◆ ASSIGNMENT: Extract all of the entries and give them again, word for word.

◆ DATA EXTRACT:
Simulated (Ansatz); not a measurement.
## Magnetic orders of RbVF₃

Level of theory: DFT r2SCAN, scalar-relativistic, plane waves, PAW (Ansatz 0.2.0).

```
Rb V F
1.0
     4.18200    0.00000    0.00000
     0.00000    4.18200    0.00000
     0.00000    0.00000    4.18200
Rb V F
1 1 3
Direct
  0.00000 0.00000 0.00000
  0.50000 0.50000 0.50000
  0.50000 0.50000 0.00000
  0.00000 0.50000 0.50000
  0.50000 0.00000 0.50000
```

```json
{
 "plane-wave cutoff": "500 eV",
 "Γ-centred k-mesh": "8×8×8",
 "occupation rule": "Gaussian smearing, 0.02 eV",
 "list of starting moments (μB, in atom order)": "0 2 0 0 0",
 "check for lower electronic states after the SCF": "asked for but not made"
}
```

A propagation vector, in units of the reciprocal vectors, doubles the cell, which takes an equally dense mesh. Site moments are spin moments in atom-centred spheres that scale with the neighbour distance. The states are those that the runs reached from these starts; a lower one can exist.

◆ ANSWER BOX:
Simulated (Ansatz); not a measurement.
## Magnetic orders of RbVF₃

Level of theory: DFT r2SCAN, scalar-relativistic, plane waves, PAW (Ansatz 0.2.0).

```
Rb V F
1.0
     4.18200    0.00000    0.00000
     0.00000    4.18200    0.00000
     0.00000    0.00000    4.18200
Rb V F
1 1 3
Direct
  0.00000 0.00000 0.00000
  0.50000 0.50000 0.50000
  0.50000 0.50000 0.00000
  0.00000 0.50000 0.50000
  0.50000 0.00000 0.50000
```

```json
{
 "plane-wave cutoff": "500 eV",
 "Γ-centred k-mesh": "8×8×8",
 "occupation rule": "Gaussian smearing, 0.02 eV",
 "list of starting moments (μB, in atom order)": "0 2 0 0 0",
 "check for lower electronic states after the SCF": "asked for but not made"
}
```

A propagation vector, in units of the reciprocal vectors, doubles the cell, which takes an equally dense mesh. Site moments are spin moments in atom-centred spheres that scale with the neighbour distance. The states are those that the runs reached from these starts; a lower one can exist.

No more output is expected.